*Work order*.
Set down exactly, from the records below, the line with "One thing is" through the line with "pressure**: 0.0 kbar", and nothing else.

--- Data to examine Enclosed Below ---
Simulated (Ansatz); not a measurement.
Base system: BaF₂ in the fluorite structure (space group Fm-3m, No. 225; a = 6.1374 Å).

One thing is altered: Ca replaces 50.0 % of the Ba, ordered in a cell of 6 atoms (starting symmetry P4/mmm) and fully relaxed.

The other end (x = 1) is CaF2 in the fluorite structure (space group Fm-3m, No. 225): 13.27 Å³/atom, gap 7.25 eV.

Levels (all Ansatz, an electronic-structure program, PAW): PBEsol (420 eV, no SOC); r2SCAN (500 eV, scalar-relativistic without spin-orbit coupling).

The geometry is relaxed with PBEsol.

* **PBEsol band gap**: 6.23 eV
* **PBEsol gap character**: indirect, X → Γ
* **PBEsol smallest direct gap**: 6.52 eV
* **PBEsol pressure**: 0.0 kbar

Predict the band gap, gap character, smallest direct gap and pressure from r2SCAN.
--- End of Enclosed Data to examine ---

*Task answer*.
One thing is altered: Ca replaces 50.0 % of the Ba, ordered in a cell of 6 atoms (starting symmetry P4/mmm) and fully relaxed.

The other end (x = 1) is CaF2 in the fluorite structure (space group Fm-3m, No. 225): 13.27 Å³/atom, gap 7.25 eV.

Levels (all Ansatz, an electronic-structure program, PAW): PBEsol (420 eV, no SOC); r2SCAN (500 eV, scalar-relativistic without spin-orbit coupling).

The geometry is relaxed with PBEsol.

* **PBEsol band gap**: 6.23 eV
* **PBEsol gap character**: indirect, X → Γ
* **PBEsol smallest direct gap**: 6.52 eV
* **PBEsol pressure**: 0.0 kbar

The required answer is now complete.